Assigned task
Please reproduce the data below exactly, from the first line through the line containing "States go by", and leave every later line out.

[Opening Raw data section]

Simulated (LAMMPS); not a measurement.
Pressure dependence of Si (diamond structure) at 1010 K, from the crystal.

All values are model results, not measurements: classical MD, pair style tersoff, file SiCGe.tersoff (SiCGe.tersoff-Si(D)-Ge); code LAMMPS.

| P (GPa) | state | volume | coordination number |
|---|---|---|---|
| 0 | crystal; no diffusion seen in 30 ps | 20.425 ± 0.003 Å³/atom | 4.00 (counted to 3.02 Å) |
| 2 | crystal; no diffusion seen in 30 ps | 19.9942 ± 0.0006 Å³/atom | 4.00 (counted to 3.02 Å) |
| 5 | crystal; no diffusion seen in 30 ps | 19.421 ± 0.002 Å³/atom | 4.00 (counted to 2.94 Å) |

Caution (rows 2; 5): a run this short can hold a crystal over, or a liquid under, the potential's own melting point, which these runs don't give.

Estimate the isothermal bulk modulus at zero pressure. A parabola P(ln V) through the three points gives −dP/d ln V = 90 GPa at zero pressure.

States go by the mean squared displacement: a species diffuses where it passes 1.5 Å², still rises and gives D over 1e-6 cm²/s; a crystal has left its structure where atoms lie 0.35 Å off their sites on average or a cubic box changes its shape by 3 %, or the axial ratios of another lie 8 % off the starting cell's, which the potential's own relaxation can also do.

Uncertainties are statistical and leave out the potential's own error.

[Closing Raw data section]

Response box
Simulated (LAMMPS); not a measurement.
Pressure dependence of Si (diamond structure) at 1010 K, from the crystal.

All values are model results, not measurements: classical MD, pair style tersoff, file SiCGe.tersoff (SiCGe.tersoff-Si(D)-Ge); code LAMMPS.

| P (GPa) | state | volume | coordination number |
|---|---|---|---|
| 0 | crystal; no diffusion seen in 30 ps | 20.425 ± 0.003 Å³/atom | 4.00 (counted to 3.02 Å) |
| 2 | crystal; no diffusion seen in 30 ps | 19.9942 ± 0.0006 Å³/atom | 4.00 (counted to 3.02 Å) |
| 5 | crystal; no diffusion seen in 30 ps | 19.421 ± 0.002 Å³/atom | 4.00 (counted to 2.94 Å) |

Caution (rows 2; 5): a run this short can hold a crystal over, or a liquid under, the potential's own melting point, which these runs don't give.

Estimate the isothermal bulk modulus at zero pressure. A parabola P(ln V) through the three points gives −dP/d ln V = 90 GPa at zero pressure.

States go by the mean squared displacement: a species diffuses where it passes 1.5 Å², still rises and gives D over 1e-6 cm²/s; a crystal has left its structure where atoms lie 0.35 Å off their sites on average or a cubic box changes its shape by 3 %, or the axial ratios of another lie 8 % off the starting cell's, which the potential's own relaxation can also do.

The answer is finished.